= Beginning of Section =

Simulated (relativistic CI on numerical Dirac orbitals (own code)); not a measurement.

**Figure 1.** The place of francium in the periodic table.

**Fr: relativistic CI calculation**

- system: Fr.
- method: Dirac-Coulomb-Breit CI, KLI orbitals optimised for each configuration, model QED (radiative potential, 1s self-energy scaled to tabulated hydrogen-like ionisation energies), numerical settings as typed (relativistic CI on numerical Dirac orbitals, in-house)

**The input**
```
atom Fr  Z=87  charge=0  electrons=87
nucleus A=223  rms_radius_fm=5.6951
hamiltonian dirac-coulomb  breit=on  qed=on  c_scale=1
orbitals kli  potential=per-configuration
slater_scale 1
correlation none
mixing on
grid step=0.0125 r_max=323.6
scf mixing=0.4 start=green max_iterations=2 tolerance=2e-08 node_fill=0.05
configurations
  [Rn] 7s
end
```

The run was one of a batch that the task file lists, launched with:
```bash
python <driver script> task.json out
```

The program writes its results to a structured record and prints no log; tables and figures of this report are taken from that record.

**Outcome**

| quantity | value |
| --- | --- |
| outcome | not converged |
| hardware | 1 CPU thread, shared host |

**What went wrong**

= End of Section =

TASK ITEM: For the records above, restate every line word for word.

WORKED SOLUTION:
Simulated (relativistic CI on numerical Dirac orbitals (own code)); not a measurement.

**Figure 1.** The place of francium in the periodic table.

**Fr: relativistic CI calculation**

- system: Fr.
- method: Dirac-Coulomb-Breit CI, KLI orbitals optimised for each configuration, model QED (radiative potential, 1s self-energy scaled to tabulated hydrogen-like ionisation energies), numerical settings as typed (relativistic CI on numerical Dirac orbitals, in-house)

**The input**
```
atom Fr  Z=87  charge=0  electrons=87
nucleus A=223  rms_radius_fm=5.6951
hamiltonian dirac-coulomb  breit=on  qed=on  c_scale=1
orbitals kli  potential=per-configuration
slater_scale 1
correlation none
mixing on
grid step=0.0125 r_max=323.6
scf mixing=0.4 start=green max_iterations=2 tolerance=2e-08 node_fill=0.05
configurations
  [Rn] 7s
end
```

The run was one of a batch that the task file lists, launched with:
```bash
python <driver script> task.json out
```

The program writes its results to a structured record and prints no log; tables and figures of this report are taken from that record.

**Outcome**

| quantity | value |
| --- | --- |
| outcome | not converged |
| hardware | 1 CPU thread, shared host |

**What went wrong**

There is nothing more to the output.